▶ Data under study:
════

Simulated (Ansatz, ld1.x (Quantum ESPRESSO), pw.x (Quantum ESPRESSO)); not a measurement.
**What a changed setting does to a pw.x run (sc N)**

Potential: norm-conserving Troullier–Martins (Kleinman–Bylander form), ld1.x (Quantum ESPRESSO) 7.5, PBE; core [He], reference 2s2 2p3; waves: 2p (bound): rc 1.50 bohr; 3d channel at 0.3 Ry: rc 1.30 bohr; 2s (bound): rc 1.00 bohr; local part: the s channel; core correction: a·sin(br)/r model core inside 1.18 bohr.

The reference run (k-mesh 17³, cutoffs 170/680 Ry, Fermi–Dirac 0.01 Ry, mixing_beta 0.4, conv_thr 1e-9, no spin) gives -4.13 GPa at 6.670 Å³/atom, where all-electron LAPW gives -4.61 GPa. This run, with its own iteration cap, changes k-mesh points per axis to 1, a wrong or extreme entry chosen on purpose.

════

▶ Requirement: Reproduce the complete data exactly as presented above.

▶ Written reply:
Simulated (Ansatz, ld1.x (Quantum ESPRESSO), pw.x (Quantum ESPRESSO)); not a measurement.
**What a changed setting does to a pw.x run (sc N)**

Potential: norm-conserving Troullier–Martins (Kleinman–Bylander form), ld1.x (Quantum ESPRESSO) 7.5, PBE; core [He], reference 2s2 2p3; waves: 2p (bound): rc 1.50 bohr; 3d channel at 0.3 Ry: rc 1.30 bohr; 2s (bound): rc 1.00 bohr; local part: the s channel; core correction: a·sin(br)/r model core inside 1.18 bohr.

The reference run (k-mesh 17³, cutoffs 170/680 Ry, Fermi–Dirac 0.01 Ry, mixing_beta 0.4, conv_thr 1e-9, no spin) gives -4.13 GPa at 6.670 Å³/atom, where all-electron LAPW gives -4.61 GPa. This run, with its own iteration cap, changes k-mesh points per axis to 1, a wrong or extreme entry chosen on purpose.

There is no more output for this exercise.